**ASSIGNMENT:**
Starting from the first line, set down the entire listing exactly.

**SUPPLIED RECORDS:**
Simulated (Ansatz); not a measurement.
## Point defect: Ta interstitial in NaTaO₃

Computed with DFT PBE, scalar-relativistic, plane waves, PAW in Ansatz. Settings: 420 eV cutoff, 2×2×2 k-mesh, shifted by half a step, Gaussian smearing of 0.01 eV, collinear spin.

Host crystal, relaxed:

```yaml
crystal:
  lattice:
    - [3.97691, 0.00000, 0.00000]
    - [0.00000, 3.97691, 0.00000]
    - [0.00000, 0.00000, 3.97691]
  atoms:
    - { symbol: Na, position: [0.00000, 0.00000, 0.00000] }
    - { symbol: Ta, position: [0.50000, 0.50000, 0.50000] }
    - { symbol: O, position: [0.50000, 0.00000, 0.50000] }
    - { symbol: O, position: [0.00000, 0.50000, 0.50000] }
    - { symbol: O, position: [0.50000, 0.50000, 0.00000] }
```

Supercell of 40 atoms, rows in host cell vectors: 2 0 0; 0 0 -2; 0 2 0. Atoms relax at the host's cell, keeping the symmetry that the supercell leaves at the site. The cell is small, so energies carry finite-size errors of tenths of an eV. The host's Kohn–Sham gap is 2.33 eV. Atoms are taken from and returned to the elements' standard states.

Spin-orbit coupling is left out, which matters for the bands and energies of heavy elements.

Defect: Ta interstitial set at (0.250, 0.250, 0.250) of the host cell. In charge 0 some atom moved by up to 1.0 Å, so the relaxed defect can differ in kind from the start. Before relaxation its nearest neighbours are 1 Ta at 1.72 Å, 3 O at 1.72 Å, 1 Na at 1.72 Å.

**EXPECTED ANSWER:**
Simulated (Ansatz); not a measurement.
## Point defect: Ta interstitial in NaTaO₃

Computed with DFT PBE, scalar-relativistic, plane waves, PAW in Ansatz. Settings: 420 eV cutoff, 2×2×2 k-mesh, shifted by half a step, Gaussian smearing of 0.01 eV, collinear spin.

Host crystal, relaxed:

```yaml
crystal:
  lattice:
    - [3.97691, 0.00000, 0.00000]
    - [0.00000, 3.97691, 0.00000]
    - [0.00000, 0.00000, 3.97691]
  atoms:
    - { symbol: Na, position: [0.00000, 0.00000, 0.00000] }
    - { symbol: Ta, position: [0.50000, 0.50000, 0.50000] }
    - { symbol: O, position: [0.50000, 0.00000, 0.50000] }
    - { symbol: O, position: [0.00000, 0.50000, 0.50000] }
    - { symbol: O, position: [0.50000, 0.50000, 0.00000] }
```

Supercell of 40 atoms, rows in host cell vectors: 2 0 0; 0 0 -2; 0 2 0. Atoms relax at the host's cell, keeping the symmetry that the supercell leaves at the site. The cell is small, so energies carry finite-size errors of tenths of an eV. The host's Kohn–Sham gap is 2.33 eV. Atoms are taken from and returned to the elements' standard states.

Spin-orbit coupling is left out, which matters for the bands and energies of heavy elements.

Defect: Ta interstitial set at (0.250, 0.250, 0.250) of the host cell. In charge 0 some atom moved by up to 1.0 Å, so the relaxed defect can differ in kind from the start. Before relaxation its nearest neighbours are 1 Ta at 1.72 Å, 3 O at 1.72 Å, 1 Na at 1.72 Å.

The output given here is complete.